Activity: Every entry below should be printed again exactly as it reads.

Information given:

══════════

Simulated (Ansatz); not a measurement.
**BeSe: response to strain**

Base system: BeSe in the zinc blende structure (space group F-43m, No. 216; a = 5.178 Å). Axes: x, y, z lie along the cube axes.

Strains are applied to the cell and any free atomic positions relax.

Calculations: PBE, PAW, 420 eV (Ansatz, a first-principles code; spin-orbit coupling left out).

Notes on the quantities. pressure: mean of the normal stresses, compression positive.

══════════

Response area:
Simulated (Ansatz); not a measurement.
**BeSe: response to strain**

Base system: BeSe in the zinc blende structure (space group F-43m, No. 216; a = 5.178 Å). Axes: x, y, z lie along the cube axes.

Strains are applied to the cell and any free atomic positions relax.

Calculations: PBE, PAW, 420 eV (Ansatz, a first-principles code; spin-orbit coupling left out).

Notes on the quantities. pressure: mean of the normal stresses, compression positive.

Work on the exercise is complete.